** Opening GIVEN RECORDS block **

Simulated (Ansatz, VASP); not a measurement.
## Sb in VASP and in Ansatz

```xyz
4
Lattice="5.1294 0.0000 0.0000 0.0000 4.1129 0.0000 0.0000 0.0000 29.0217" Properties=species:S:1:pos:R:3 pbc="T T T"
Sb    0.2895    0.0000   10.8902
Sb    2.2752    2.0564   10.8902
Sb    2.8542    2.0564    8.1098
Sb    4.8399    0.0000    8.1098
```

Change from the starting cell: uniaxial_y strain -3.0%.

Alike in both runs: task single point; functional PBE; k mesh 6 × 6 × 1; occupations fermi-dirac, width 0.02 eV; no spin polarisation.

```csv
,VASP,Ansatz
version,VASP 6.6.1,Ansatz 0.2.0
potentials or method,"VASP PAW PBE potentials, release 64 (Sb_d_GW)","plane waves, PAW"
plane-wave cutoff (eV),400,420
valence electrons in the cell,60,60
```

** Closing GIVEN RECORDS block **

Write down all the entries again without a single difference.

## [EXPECTED ANSWER]
Simulated (Ansatz, VASP); not a measurement.
## Sb in VASP and in Ansatz

```xyz
4
Lattice="5.1294 0.0000 0.0000 0.0000 4.1129 0.0000 0.0000 0.0000 29.0217" Properties=species:S:1:pos:R:3 pbc="T T T"
Sb    0.2895    0.0000   10.8902
Sb    2.2752    2.0564   10.8902
Sb    2.8542    2.0564    8.1098
Sb    4.8399    0.0000    8.1098
```

Change from the starting cell: uniaxial_y strain -3.0%.

Alike in both runs: task single point; functional PBE; k mesh 6 × 6 × 1; occupations fermi-dirac, width 0.02 eV; no spin polarisation.

```csv
,VASP,Ansatz
version,VASP 6.6.1,Ansatz 0.2.0
potentials or method,"VASP PAW PBE potentials, release 64 (Sb_d_GW)","plane waves, PAW"
plane-wave cutoff (eV),400,420
valence electrons in the cell,60,60
```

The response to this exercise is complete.